Extracted records below:

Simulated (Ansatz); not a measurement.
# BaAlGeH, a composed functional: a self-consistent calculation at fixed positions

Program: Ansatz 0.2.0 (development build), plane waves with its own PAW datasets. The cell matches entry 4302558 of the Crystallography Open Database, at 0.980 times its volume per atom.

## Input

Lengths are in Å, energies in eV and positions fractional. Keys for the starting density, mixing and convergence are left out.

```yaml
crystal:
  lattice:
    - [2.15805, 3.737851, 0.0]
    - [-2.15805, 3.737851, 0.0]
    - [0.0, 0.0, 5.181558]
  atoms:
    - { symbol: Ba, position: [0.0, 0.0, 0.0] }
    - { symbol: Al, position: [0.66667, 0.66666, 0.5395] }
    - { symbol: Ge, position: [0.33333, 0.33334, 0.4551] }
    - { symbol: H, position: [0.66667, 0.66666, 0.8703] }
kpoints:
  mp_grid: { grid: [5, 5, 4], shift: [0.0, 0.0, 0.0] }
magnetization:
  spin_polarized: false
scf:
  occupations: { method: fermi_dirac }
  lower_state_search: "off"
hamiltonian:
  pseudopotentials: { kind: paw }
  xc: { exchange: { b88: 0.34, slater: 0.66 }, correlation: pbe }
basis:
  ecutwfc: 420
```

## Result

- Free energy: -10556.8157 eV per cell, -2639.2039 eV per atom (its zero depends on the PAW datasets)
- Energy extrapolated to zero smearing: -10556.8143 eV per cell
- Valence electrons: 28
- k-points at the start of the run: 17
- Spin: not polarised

End of Extracted records.

Each entry must appear again in the answer exactly as written.

Simulated (Ansatz); not a measurement.
# BaAlGeH, a composed functional: a self-consistent calculation at fixed positions

Program: Ansatz 0.2.0 (development build), plane waves with its own PAW datasets. The cell matches entry 4302558 of the Crystallography Open Database, at 0.980 times its volume per atom.

## Input

Lengths are in Å, energies in eV and positions fractional. Keys for the starting density, mixing and convergence are left out.

```yaml
crystal:
  lattice:
    - [2.15805, 3.737851, 0.0]
    - [-2.15805, 3.737851, 0.0]
    - [0.0, 0.0, 5.181558]
  atoms:
    - { symbol: Ba, position: [0.0, 0.0, 0.0] }
    - { symbol: Al, position: [0.66667, 0.66666, 0.5395] }
    - { symbol: Ge, position: [0.33333, 0.33334, 0.4551] }
    - { symbol: H, position: [0.66667, 0.66666, 0.8703] }
kpoints:
  mp_grid: { grid: [5, 5, 4], shift: [0.0, 0.0, 0.0] }
magnetization:
  spin_polarized: false
scf:
  occupations: { method: fermi_dirac }
  lower_state_search: "off"
hamiltonian:
  pseudopotentials: { kind: paw }
  xc: { exchange: { b88: 0.34, slater: 0.66 }, correlation: pbe }
basis:
  ecutwfc: 420
```

## Result

- Free energy: -10556.8157 eV per cell, -2639.2039 eV per atom (its zero depends on the PAW datasets)
- Energy extrapolated to zero smearing: -10556.8143 eV per cell
- Valence electrons: 28
- k-points at the start of the run: 17
- Spin: not polarised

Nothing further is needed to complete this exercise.